■ **Brief**
Set down exactly the lines in the records below that run from the line with "GPAW 26.7.0; PBE, plane" to the line with "### Step 5. Atom N22 moved by 0.015 A along x", inclusive, and nothing more.

^^^^
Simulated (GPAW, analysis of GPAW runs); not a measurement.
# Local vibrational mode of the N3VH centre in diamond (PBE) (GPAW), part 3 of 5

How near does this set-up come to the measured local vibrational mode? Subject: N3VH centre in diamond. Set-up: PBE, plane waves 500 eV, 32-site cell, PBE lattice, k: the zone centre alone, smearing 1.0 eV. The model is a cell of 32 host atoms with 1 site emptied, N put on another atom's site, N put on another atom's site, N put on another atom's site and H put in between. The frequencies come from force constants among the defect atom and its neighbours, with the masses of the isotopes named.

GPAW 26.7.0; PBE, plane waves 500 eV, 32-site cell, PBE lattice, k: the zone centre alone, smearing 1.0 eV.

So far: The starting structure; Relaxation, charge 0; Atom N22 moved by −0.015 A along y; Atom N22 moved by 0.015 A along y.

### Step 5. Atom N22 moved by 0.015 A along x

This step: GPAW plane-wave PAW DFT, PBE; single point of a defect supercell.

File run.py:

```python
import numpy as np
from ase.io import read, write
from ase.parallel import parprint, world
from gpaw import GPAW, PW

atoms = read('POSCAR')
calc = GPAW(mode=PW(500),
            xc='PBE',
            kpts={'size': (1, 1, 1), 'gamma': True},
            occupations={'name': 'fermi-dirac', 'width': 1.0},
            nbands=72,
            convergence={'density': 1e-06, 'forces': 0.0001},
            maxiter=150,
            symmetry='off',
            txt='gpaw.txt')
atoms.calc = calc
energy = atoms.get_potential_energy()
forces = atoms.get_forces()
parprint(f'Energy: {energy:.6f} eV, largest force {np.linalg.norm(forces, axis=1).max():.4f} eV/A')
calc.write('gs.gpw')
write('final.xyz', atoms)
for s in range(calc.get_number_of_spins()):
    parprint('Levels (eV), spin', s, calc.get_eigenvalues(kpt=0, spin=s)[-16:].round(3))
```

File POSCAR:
^^^^

■ **Result**
GPAW 26.7.0; PBE, plane waves 500 eV, 32-site cell, PBE lattice, k: the zone centre alone, smearing 1.0 eV.

So far: The starting structure; Relaxation, charge 0; Atom N22 moved by −0.015 A along y; Atom N22 moved by 0.015 A along y.

### Step 5. Atom N22 moved by 0.015 A along x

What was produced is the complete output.